++++ Available data ++++

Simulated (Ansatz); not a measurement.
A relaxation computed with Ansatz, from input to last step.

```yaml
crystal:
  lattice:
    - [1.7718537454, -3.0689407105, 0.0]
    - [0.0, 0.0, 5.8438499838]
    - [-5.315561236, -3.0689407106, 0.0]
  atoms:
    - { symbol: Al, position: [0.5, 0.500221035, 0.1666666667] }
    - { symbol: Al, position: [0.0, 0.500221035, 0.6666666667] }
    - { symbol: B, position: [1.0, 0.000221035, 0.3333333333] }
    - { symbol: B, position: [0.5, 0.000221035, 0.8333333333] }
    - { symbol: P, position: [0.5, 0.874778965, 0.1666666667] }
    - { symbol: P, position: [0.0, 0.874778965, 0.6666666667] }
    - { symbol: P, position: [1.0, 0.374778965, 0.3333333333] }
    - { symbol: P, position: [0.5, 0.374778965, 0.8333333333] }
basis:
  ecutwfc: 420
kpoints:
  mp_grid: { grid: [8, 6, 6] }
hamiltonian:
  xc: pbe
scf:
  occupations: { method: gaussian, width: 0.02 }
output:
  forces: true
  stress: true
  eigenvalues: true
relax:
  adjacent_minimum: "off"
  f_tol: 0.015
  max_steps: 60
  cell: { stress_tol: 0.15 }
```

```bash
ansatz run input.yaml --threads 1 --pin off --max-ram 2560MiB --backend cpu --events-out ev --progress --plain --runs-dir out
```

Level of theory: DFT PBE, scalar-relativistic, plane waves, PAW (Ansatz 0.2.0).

++++

» **Work request**:
The complete set of entries is to be restated word for word.

» **Result**:
Simulated (Ansatz); not a measurement.
A relaxation computed with Ansatz, from input to last step.

```yaml
crystal:
  lattice:
    - [1.7718537454, -3.0689407105, 0.0]
    - [0.0, 0.0, 5.8438499838]
    - [-5.315561236, -3.0689407106, 0.0]
  atoms:
    - { symbol: Al, position: [0.5, 0.500221035, 0.1666666667] }
    - { symbol: Al, position: [0.0, 0.500221035, 0.6666666667] }
    - { symbol: B, position: [1.0, 0.000221035, 0.3333333333] }
    - { symbol: B, position: [0.5, 0.000221035, 0.8333333333] }
    - { symbol: P, position: [0.5, 0.874778965, 0.1666666667] }
    - { symbol: P, position: [0.0, 0.874778965, 0.6666666667] }
    - { symbol: P, position: [1.0, 0.374778965, 0.3333333333] }
    - { symbol: P, position: [0.5, 0.374778965, 0.8333333333] }
basis:
  ecutwfc: 420
kpoints:
  mp_grid: { grid: [8, 6, 6] }
hamiltonian:
  xc: pbe
scf:
  occupations: { method: gaussian, width: 0.02 }
output:
  forces: true
  stress: true
  eigenvalues: true
relax:
  adjacent_minimum: "off"
  f_tol: 0.015
  max_steps: 60
  cell: { stress_tol: 0.15 }
```

```bash
ansatz run input.yaml --threads 1 --pin off --max-ram 2560MiB --backend cpu --events-out ev --progress --plain --runs-dir out
```

Level of theory: DFT PBE, scalar-relativistic, plane waves, PAW (Ansatz 0.2.0).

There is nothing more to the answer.